___

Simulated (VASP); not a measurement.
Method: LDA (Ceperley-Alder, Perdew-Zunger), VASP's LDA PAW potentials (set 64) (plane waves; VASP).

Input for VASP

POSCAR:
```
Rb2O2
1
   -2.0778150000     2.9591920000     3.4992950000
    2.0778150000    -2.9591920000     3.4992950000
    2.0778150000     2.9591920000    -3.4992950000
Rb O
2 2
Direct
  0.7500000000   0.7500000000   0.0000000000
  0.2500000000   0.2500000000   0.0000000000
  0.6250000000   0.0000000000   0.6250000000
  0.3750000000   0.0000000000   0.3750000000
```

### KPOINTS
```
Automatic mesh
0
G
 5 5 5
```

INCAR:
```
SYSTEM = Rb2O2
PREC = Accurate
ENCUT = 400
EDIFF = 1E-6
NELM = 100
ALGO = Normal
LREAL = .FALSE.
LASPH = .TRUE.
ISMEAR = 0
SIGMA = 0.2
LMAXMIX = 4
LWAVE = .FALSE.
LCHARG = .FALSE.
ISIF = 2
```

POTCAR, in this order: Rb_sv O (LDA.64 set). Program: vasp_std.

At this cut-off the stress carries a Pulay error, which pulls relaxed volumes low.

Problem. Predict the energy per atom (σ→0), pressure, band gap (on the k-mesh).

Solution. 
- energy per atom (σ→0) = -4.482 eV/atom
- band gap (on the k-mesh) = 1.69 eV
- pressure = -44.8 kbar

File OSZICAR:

___

Action item:
An exact transcription of all the records is needed.

Written response:
Simulated (VASP); not a measurement.
Method: LDA (Ceperley-Alder, Perdew-Zunger), VASP's LDA PAW potentials (set 64) (plane waves; VASP).

Input for VASP

POSCAR:
```
Rb2O2
1
   -2.0778150000     2.9591920000     3.4992950000
    2.0778150000    -2.9591920000     3.4992950000
    2.0778150000     2.9591920000    -3.4992950000
Rb O
2 2
Direct
  0.7500000000   0.7500000000   0.0000000000
  0.2500000000   0.2500000000   0.0000000000
  0.6250000000   0.0000000000   0.6250000000
  0.3750000000   0.0000000000   0.3750000000
```

### KPOINTS
```
Automatic mesh
0
G
 5 5 5
```

INCAR:
```
SYSTEM = Rb2O2
PREC = Accurate
ENCUT = 400
EDIFF = 1E-6
NELM = 100
ALGO = Normal
LREAL = .FALSE.
LASPH = .TRUE.
ISMEAR = 0
SIGMA = 0.2
LMAXMIX = 4
LWAVE = .FALSE.
LCHARG = .FALSE.
ISIF = 2
```

POTCAR, in this order: Rb_sv O (LDA.64 set). Program: vasp_std.

At this cut-off the stress carries a Pulay error, which pulls relaxed volumes low.

Problem. Predict the energy per atom (σ→0), pressure, band gap (on the k-mesh).

Solution. 
- energy per atom (σ→0) = -4.482 eV/atom
- band gap (on the k-mesh) = 1.69 eV
- pressure = -44.8 kbar

File OSZICAR:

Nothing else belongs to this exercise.